• • •
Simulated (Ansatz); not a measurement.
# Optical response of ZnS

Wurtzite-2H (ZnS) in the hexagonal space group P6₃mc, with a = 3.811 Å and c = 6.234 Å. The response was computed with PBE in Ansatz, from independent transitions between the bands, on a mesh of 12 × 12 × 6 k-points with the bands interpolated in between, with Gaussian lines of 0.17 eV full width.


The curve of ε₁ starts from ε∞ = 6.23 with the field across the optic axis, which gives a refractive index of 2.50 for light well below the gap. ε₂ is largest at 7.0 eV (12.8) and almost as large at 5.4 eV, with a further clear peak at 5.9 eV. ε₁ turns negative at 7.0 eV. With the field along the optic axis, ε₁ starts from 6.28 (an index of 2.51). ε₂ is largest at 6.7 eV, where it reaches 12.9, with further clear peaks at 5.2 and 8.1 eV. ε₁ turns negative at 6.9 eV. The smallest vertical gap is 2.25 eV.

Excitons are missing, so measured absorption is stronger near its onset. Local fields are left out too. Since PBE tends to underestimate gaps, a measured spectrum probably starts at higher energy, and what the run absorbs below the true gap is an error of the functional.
• • •

## BRIEF
Reproduce verbatim the range of lines that opens the records and closes with the line containing "Wurtzite-2H (ZnS) in". Omit everything after it.

## EXPECTED ANSWER
Simulated (Ansatz); not a measurement.
# Optical response of ZnS

Wurtzite-2H (ZnS) in the hexagonal space group P6₃mc, with a = 3.811 Å and c = 6.234 Å. The response was computed with PBE in Ansatz, from independent transitions between the bands, on a mesh of 12 × 12 × 6 k-points with the bands interpolated in between, with Gaussian lines of 0.17 eV full width.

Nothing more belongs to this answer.